DATASET EXTRACT:
[Start of section]

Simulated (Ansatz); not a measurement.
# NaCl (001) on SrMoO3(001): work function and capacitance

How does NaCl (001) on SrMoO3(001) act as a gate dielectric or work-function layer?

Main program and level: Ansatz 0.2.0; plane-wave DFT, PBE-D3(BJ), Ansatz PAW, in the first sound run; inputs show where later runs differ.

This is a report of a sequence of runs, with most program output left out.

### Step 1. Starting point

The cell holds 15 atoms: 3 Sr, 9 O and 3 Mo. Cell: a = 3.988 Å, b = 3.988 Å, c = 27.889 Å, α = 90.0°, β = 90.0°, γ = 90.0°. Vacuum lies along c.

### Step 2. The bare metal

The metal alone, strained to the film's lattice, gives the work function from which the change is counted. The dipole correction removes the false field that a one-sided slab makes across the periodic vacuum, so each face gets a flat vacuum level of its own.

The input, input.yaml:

[End of section]

REQUIREMENT: Make an exact copy of every line in the data.

TASK SOLUTION:
Simulated (Ansatz); not a measurement.
# NaCl (001) on SrMoO3(001): work function and capacitance

How does NaCl (001) on SrMoO3(001) act as a gate dielectric or work-function layer?

Main program and level: Ansatz 0.2.0; plane-wave DFT, PBE-D3(BJ), Ansatz PAW, in the first sound run; inputs show where later runs differ.

This is a report of a sequence of runs, with most program output left out.

### Step 1. Starting point

The cell holds 15 atoms: 3 Sr, 9 O and 3 Mo. Cell: a = 3.988 Å, b = 3.988 Å, c = 27.889 Å, α = 90.0°, β = 90.0°, γ = 90.0°. Vacuum lies along c.

### Step 2. The bare metal

The metal alone, strained to the film's lattice, gives the work function from which the change is counted. The dipole correction removes the false field that a one-sided slab makes across the periodic vacuum, so each face gets a flat vacuum level of its own.

The input, input.yaml:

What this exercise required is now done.